ACTIVITY ->
Every record must be output verbatim in the reply.

DATA SECTION ->
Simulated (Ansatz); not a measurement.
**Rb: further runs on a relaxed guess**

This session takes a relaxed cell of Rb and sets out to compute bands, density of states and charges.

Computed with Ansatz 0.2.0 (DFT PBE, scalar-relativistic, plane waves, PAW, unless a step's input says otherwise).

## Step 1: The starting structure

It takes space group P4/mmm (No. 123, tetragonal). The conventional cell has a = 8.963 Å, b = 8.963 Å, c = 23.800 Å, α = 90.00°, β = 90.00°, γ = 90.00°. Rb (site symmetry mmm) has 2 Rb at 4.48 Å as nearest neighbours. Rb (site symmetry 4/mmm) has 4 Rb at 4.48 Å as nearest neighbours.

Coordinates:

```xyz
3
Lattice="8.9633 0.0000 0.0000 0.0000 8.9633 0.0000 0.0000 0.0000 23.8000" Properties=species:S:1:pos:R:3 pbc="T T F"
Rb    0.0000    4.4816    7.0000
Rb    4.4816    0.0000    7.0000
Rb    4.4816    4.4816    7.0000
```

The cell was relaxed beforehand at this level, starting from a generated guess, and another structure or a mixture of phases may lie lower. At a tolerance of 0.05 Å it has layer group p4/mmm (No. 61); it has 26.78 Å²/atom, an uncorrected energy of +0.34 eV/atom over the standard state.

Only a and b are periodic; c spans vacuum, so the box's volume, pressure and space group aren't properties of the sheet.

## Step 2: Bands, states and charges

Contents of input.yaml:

TASK RESPONSE ->
Simulated (Ansatz); not a measurement.
**Rb: further runs on a relaxed guess**

This session takes a relaxed cell of Rb and sets out to compute bands, density of states and charges.

Computed with Ansatz 0.2.0 (DFT PBE, scalar-relativistic, plane waves, PAW, unless a step's input says otherwise).

## Step 1: The starting structure

It takes space group P4/mmm (No. 123, tetragonal). The conventional cell has a = 8.963 Å, b = 8.963 Å, c = 23.800 Å, α = 90.00°, β = 90.00°, γ = 90.00°. Rb (site symmetry mmm) has 2 Rb at 4.48 Å as nearest neighbours. Rb (site symmetry 4/mmm) has 4 Rb at 4.48 Å as nearest neighbours.

Coordinates:

```xyz
3
Lattice="8.9633 0.0000 0.0000 0.0000 8.9633 0.0000 0.0000 0.0000 23.8000" Properties=species:S:1:pos:R:3 pbc="T T F"
Rb    0.0000    4.4816    7.0000
Rb    4.4816    0.0000    7.0000
Rb    4.4816    4.4816    7.0000
```

The cell was relaxed beforehand at this level, starting from a generated guess, and another structure or a mixture of phases may lie lower. At a tolerance of 0.05 Å it has layer group p4/mmm (No. 61); it has 26.78 Å²/atom, an uncorrected energy of +0.34 eV/atom over the standard state.

Only a and b are periodic; c spans vacuum, so the box's volume, pressure and space group aren't properties of the sheet.

## Step 2: Bands, states and charges

Contents of input.yaml:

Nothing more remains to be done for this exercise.